_____

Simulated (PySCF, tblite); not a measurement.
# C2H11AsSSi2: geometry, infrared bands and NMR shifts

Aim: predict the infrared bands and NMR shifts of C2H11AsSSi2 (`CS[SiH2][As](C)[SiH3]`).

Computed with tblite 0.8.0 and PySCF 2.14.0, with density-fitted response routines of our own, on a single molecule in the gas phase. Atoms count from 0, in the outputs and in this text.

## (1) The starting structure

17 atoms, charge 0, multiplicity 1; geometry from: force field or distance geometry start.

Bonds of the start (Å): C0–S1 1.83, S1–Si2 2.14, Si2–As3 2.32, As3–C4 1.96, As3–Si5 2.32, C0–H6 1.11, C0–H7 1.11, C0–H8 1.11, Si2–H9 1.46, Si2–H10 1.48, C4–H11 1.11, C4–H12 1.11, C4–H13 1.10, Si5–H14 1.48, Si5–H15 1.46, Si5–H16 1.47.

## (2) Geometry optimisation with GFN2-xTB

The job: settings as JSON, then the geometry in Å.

_____

What is needed is a word-for-word restatement of all the data.

• **EXERCISE ANSWER**:
Simulated (PySCF, tblite); not a measurement.
# C2H11AsSSi2: geometry, infrared bands and NMR shifts

Aim: predict the infrared bands and NMR shifts of C2H11AsSSi2 (`CS[SiH2][As](C)[SiH3]`).

Computed with tblite 0.8.0 and PySCF 2.14.0, with density-fitted response routines of our own, on a single molecule in the gas phase. Atoms count from 0, in the outputs and in this text.

## (1) The starting structure

17 atoms, charge 0, multiplicity 1; geometry from: force field or distance geometry start.

Bonds of the start (Å): C0–S1 1.83, S1–Si2 2.14, Si2–As3 2.32, As3–C4 1.96, As3–Si5 2.32, C0–H6 1.11, C0–H7 1.11, C0–H8 1.11, Si2–H9 1.46, Si2–H10 1.48, C4–H11 1.11, C4–H12 1.11, C4–H13 1.10, Si5–H14 1.48, Si5–H15 1.46, Si5–H16 1.47.

## (2) Geometry optimisation with GFN2-xTB

The job: settings as JSON, then the geometry in Å.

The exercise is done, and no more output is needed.